Data for review:
Content starts

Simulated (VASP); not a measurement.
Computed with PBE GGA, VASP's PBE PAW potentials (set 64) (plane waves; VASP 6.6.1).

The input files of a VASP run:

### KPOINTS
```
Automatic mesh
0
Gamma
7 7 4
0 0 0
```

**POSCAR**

Content ends

Assignment: Write an exact transcription of every entry above.

Expected answer:
Simulated (VASP); not a measurement.
Computed with PBE GGA, VASP's PBE PAW potentials (set 64) (plane waves; VASP 6.6.1).

The input files of a VASP run:

### KPOINTS
```
Automatic mesh
0
Gamma
7 7 4
0 0 0
```

**POSCAR**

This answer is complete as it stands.